» **Required action**
The output must be the data, printed exactly as written.

╭─ Data section

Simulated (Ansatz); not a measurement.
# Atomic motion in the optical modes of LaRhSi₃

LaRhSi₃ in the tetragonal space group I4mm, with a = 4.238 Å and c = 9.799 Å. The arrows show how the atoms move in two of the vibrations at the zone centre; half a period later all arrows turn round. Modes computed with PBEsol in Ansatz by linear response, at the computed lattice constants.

╰─

» **Expected answer**
Simulated (Ansatz); not a measurement.
# Atomic motion in the optical modes of LaRhSi₃

LaRhSi₃ in the tetragonal space group I4mm, with a = 4.238 Å and c = 9.799 Å. The arrows show how the atoms move in two of the vibrations at the zone centre; half a period later all arrows turn round. Modes computed with PBEsol in Ansatz by linear response, at the computed lattice constants.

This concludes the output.